» **Entries provided**:
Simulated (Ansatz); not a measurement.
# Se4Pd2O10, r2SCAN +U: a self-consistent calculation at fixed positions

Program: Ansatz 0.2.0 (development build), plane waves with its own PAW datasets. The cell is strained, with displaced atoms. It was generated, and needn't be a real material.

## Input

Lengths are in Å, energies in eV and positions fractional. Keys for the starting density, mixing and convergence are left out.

» **Work task**: The answer should reproduce each entry above in full.

» **Response**:
Simulated (Ansatz); not a measurement.
# Se4Pd2O10, r2SCAN +U: a self-consistent calculation at fixed positions

Program: Ansatz 0.2.0 (development build), plane waves with its own PAW datasets. The cell is strained, with displaced atoms. It was generated, and needn't be a real material.

## Input

Lengths are in Å, energies in eV and positions fractional. Keys for the starting density, mixing and convergence are left out.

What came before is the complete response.